§ **Assignment**: When you print the material, keep every line identical to the original.

§ **Dataset extract**:
****************

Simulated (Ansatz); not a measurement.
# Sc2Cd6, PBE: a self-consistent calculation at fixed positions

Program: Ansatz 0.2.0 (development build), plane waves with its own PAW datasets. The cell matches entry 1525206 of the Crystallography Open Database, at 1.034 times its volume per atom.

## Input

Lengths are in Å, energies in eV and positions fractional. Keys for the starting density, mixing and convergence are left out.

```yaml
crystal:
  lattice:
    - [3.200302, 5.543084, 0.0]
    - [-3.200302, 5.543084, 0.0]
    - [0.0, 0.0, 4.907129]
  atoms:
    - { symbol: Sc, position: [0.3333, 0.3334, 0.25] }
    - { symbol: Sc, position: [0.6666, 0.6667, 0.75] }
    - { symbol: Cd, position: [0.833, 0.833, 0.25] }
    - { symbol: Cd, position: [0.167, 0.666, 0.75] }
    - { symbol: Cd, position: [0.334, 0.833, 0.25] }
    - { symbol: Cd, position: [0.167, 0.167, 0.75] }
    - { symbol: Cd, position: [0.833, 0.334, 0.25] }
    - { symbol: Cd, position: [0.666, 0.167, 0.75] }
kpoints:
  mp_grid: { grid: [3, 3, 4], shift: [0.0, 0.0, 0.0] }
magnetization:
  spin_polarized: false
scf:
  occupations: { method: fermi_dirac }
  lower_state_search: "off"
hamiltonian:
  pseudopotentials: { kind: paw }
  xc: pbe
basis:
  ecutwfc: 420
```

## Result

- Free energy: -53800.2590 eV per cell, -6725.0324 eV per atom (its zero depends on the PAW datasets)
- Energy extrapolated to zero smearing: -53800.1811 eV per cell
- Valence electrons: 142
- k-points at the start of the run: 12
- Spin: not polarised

****************

§ **Reply**:
Simulated (Ansatz); not a measurement.
# Sc2Cd6, PBE: a self-consistent calculation at fixed positions

Program: Ansatz 0.2.0 (development build), plane waves with its own PAW datasets. The cell matches entry 1525206 of the Crystallography Open Database, at 1.034 times its volume per atom.

## Input

Lengths are in Å, energies in eV and positions fractional. Keys for the starting density, mixing and convergence are left out.

```yaml
crystal:
  lattice:
    - [3.200302, 5.543084, 0.0]
    - [-3.200302, 5.543084, 0.0]
    - [0.0, 0.0, 4.907129]
  atoms:
    - { symbol: Sc, position: [0.3333, 0.3334, 0.25] }
    - { symbol: Sc, position: [0.6666, 0.6667, 0.75] }
    - { symbol: Cd, position: [0.833, 0.833, 0.25] }
    - { symbol: Cd, position: [0.167, 0.666, 0.75] }
    - { symbol: Cd, position: [0.334, 0.833, 0.25] }
    - { symbol: Cd, position: [0.167, 0.167, 0.75] }
    - { symbol: Cd, position: [0.833, 0.334, 0.25] }
    - { symbol: Cd, position: [0.666, 0.167, 0.75] }
kpoints:
  mp_grid: { grid: [3, 3, 4], shift: [0.0, 0.0, 0.0] }
magnetization:
  spin_polarized: false
scf:
  occupations: { method: fermi_dirac }
  lower_state_search: "off"
hamiltonian:
  pseudopotentials: { kind: paw }
  xc: pbe
basis:
  ecutwfc: 420
```

## Result

- Free energy: -53800.2590 eV per cell, -6725.0324 eV per atom (its zero depends on the PAW datasets)
- Energy extrapolated to zero smearing: -53800.1811 eV per cell
- Valence electrons: 142
- k-points at the start of the run: 12
- Spin: not polarised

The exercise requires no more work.